• _Data excerpts_:
###
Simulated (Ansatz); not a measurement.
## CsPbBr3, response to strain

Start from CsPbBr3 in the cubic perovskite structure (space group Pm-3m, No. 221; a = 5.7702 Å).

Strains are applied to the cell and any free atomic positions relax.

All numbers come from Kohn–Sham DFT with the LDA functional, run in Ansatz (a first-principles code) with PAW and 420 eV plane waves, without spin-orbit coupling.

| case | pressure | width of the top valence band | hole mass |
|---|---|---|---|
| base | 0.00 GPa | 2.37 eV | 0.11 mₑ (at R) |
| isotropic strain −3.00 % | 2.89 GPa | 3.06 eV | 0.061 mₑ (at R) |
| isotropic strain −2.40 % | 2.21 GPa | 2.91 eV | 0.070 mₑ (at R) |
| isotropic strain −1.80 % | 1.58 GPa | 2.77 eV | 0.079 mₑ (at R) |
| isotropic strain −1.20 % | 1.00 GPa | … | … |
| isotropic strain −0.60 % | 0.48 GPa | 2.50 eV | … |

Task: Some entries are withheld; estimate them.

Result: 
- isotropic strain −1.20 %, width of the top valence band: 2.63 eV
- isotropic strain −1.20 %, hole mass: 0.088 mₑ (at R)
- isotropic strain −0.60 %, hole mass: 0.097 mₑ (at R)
###

Transcribe each line of the listing above precisely as it appears.

• _Task output_:
Simulated (Ansatz); not a measurement.
## CsPbBr3, response to strain

Start from CsPbBr3 in the cubic perovskite structure (space group Pm-3m, No. 221; a = 5.7702 Å).

Strains are applied to the cell and any free atomic positions relax.

All numbers come from Kohn–Sham DFT with the LDA functional, run in Ansatz (a first-principles code) with PAW and 420 eV plane waves, without spin-orbit coupling.

| case | pressure | width of the top valence band | hole mass |
|---|---|---|---|
| base | 0.00 GPa | 2.37 eV | 0.11 mₑ (at R) |
| isotropic strain −3.00 % | 2.89 GPa | 3.06 eV | 0.061 mₑ (at R) |
| isotropic strain −2.40 % | 2.21 GPa | 2.91 eV | 0.070 mₑ (at R) |
| isotropic strain −1.80 % | 1.58 GPa | 2.77 eV | 0.079 mₑ (at R) |
| isotropic strain −1.20 % | 1.00 GPa | … | … |
| isotropic strain −0.60 % | 0.48 GPa | 2.50 eV | … |

Task: Some entries are withheld; estimate them.

Result: 
- isotropic strain −1.20 %, width of the top valence band: 2.63 eV
- isotropic strain −1.20 %, hole mass: 0.088 mₑ (at R)
- isotropic strain −0.60 %, hole mass: 0.097 mₑ (at R)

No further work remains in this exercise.